*Activity:*
Give back all of the records, exactly and completely.

▼

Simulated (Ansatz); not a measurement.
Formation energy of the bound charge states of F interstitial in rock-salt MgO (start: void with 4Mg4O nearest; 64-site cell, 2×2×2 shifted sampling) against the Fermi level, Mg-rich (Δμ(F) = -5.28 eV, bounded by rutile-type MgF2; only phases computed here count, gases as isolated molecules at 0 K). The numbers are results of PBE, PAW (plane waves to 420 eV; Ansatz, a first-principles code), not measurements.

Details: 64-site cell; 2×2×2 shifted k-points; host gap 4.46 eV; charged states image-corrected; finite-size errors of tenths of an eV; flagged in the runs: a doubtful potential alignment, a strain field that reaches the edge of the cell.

▲

*Reply:*
Simulated (Ansatz); not a measurement.
Formation energy of the bound charge states of F interstitial in rock-salt MgO (start: void with 4Mg4O nearest; 64-site cell, 2×2×2 shifted sampling) against the Fermi level, Mg-rich (Δμ(F) = -5.28 eV, bounded by rutile-type MgF2; only phases computed here count, gases as isolated molecules at 0 K). The numbers are results of PBE, PAW (plane waves to 420 eV; Ansatz, a first-principles code), not measurements.

Details: 64-site cell; 2×2×2 shifted k-points; host gap 4.46 eV; charged states image-corrected; finite-size errors of tenths of an eV; flagged in the runs: a doubtful potential alignment, a strain field that reaches the edge of the cell.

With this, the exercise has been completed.